:: Work task ::
Without skipping anything, transcribe the listing that follows.

:: Stored data ::
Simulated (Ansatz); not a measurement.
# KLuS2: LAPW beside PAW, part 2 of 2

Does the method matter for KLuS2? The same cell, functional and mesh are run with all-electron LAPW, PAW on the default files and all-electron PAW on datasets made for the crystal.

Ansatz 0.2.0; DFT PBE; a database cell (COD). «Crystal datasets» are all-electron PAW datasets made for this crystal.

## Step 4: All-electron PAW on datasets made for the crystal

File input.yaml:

:: Worked solution ::
Simulated (Ansatz); not a measurement.
# KLuS2: LAPW beside PAW, part 2 of 2

Does the method matter for KLuS2? The same cell, functional and mesh are run with all-electron LAPW, PAW on the default files and all-electron PAW on datasets made for the crystal.

Ansatz 0.2.0; DFT PBE; a database cell (COD). «Crystal datasets» are all-electron PAW datasets made for this crystal.

## Step 4: All-electron PAW on datasets made for the crystal

File input.yaml:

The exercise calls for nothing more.